Assignment >>
Retype every record exactly as it appears.

Given entries >>
=-=-=-=-=
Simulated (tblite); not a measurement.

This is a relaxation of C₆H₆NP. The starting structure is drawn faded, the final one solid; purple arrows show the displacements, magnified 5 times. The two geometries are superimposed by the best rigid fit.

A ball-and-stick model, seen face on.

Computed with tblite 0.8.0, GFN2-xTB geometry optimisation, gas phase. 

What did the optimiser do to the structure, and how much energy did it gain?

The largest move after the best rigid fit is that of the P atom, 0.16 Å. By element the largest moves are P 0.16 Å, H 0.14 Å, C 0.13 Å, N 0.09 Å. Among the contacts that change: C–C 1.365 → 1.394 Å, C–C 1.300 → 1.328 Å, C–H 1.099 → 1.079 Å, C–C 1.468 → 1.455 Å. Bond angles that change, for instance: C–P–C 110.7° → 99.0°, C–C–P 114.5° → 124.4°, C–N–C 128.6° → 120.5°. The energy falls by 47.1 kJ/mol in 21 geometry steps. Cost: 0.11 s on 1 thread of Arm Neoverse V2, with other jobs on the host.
=-=-=-=-=

Response >>
Simulated (tblite); not a measurement.

This is a relaxation of C₆H₆NP. The starting structure is drawn faded, the final one solid; purple arrows show the displacements, magnified 5 times. The two geometries are superimposed by the best rigid fit.

A ball-and-stick model, seen face on.

Computed with tblite 0.8.0, GFN2-xTB geometry optimisation, gas phase. 

What did the optimiser do to the structure, and how much energy did it gain?

The largest move after the best rigid fit is that of the P atom, 0.16 Å. By element the largest moves are P 0.16 Å, H 0.14 Å, C 0.13 Å, N 0.09 Å. Among the contacts that change: C–C 1.365 → 1.394 Å, C–C 1.300 → 1.328 Å, C–H 1.099 → 1.079 Å, C–C 1.468 → 1.455 Å. Bond angles that change, for instance: C–P–C 110.7° → 99.0°, C–C–P 114.5° → 124.4°, C–N–C 128.6° → 120.5°. The energy falls by 47.1 kJ/mol in 21 geometry steps. Cost: 0.11 s on 1 thread of Arm Neoverse V2, with other jobs on the host.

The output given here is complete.